Work request: Each record below should appear again exactly as written.

Record set:
****************************************
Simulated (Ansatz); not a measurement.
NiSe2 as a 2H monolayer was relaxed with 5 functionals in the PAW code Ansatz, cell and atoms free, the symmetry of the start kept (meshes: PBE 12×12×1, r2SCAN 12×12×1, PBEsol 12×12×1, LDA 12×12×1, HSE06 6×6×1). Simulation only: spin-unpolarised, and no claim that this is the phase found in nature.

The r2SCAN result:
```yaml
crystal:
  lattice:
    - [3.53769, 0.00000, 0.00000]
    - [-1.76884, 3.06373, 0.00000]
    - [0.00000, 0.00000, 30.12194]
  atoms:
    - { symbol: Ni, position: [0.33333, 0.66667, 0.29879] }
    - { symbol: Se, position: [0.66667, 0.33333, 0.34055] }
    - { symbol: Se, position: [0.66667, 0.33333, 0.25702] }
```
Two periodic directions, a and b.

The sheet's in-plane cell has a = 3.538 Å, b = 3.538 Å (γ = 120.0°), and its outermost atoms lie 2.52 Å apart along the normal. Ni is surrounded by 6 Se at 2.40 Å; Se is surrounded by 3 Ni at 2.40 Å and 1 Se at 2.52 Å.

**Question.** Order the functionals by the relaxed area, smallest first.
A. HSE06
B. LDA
****************************************

Written solution:
Simulated (Ansatz); not a measurement.
NiSe2 as a 2H monolayer was relaxed with 5 functionals in the PAW code Ansatz, cell and atoms free, the symmetry of the start kept (meshes: PBE 12×12×1, r2SCAN 12×12×1, PBEsol 12×12×1, LDA 12×12×1, HSE06 6×6×1). Simulation only: spin-unpolarised, and no claim that this is the phase found in nature.

The r2SCAN result:
```yaml
crystal:
  lattice:
    - [3.53769, 0.00000, 0.00000]
    - [-1.76884, 3.06373, 0.00000]
    - [0.00000, 0.00000, 30.12194]
  atoms:
    - { symbol: Ni, position: [0.33333, 0.66667, 0.29879] }
    - { symbol: Se, position: [0.66667, 0.33333, 0.34055] }
    - { symbol: Se, position: [0.66667, 0.33333, 0.25702] }
```
Two periodic directions, a and b.

The sheet's in-plane cell has a = 3.538 Å, b = 3.538 Å (γ = 120.0°), and its outermost atoms lie 2.52 Å apart along the normal. Ni is surrounded by 6 Se at 2.40 Å; Se is surrounded by 3 Ni at 2.40 Å and 1 Se at 2.52 Å.

**Question.** Order the functionals by the relaxed area, smallest first.
A. HSE06
B. LDA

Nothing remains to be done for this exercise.